Study material:
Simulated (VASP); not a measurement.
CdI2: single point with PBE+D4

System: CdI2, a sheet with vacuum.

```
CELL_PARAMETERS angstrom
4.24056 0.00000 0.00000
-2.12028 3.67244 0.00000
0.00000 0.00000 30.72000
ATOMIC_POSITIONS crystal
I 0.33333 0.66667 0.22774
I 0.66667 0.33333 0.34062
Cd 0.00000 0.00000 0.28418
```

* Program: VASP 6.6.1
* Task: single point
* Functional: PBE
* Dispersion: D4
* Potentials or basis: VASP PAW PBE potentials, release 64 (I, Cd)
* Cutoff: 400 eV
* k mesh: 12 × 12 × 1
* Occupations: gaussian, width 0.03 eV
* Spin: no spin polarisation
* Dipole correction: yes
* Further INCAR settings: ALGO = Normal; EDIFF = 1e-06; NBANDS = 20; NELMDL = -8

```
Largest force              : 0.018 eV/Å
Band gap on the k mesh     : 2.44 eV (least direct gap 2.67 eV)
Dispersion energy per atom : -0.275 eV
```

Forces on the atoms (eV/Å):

Work task: Nothing but the lines from the top of the records down to the line with "Dipole correction: yes" belongs in the answer; repeat them exactly.

Exercise result:
Simulated (VASP); not a measurement.
CdI2: single point with PBE+D4

System: CdI2, a sheet with vacuum.

```
CELL_PARAMETERS angstrom
4.24056 0.00000 0.00000
-2.12028 3.67244 0.00000
0.00000 0.00000 30.72000
ATOMIC_POSITIONS crystal
I 0.33333 0.66667 0.22774
I 0.66667 0.33333 0.34062
Cd 0.00000 0.00000 0.28418
```

* Program: VASP 6.6.1
* Task: single point
* Functional: PBE
* Dispersion: D4
* Potentials or basis: VASP PAW PBE potentials, release 64 (I, Cd)
* Cutoff: 400 eV
* k mesh: 12 × 12 × 1
* Occupations: gaussian, width 0.03 eV
* Spin: no spin polarisation
* Dipole correction: yes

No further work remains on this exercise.